**EXTRACTED MATERIAL**
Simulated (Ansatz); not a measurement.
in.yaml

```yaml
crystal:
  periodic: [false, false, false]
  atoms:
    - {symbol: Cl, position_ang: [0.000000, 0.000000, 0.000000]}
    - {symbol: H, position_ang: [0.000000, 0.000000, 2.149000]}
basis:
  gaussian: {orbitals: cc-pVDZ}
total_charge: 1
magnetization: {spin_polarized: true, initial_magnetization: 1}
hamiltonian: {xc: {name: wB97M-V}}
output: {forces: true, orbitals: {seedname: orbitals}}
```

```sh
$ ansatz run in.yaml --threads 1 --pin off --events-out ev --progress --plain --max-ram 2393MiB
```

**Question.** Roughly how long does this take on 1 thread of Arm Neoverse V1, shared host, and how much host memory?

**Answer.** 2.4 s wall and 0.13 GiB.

**ACTIVITY**
Could you copy every record above exactly as written?

**TASK RESULT**
Simulated (Ansatz); not a measurement.
in.yaml

```yaml
crystal:
  periodic: [false, false, false]
  atoms:
    - {symbol: Cl, position_ang: [0.000000, 0.000000, 0.000000]}
    - {symbol: H, position_ang: [0.000000, 0.000000, 2.149000]}
basis:
  gaussian: {orbitals: cc-pVDZ}
total_charge: 1
magnetization: {spin_polarized: true, initial_magnetization: 1}
hamiltonian: {xc: {name: wB97M-V}}
output: {forces: true, orbitals: {seedname: orbitals}}
```

```sh
$ ansatz run in.yaml --threads 1 --pin off --events-out ev --progress --plain --max-ram 2393MiB
```

**Question.** Roughly how long does this take on 1 thread of Arm Neoverse V1, shared host, and how much host memory?

**Answer.** 2.4 s wall and 0.13 GiB.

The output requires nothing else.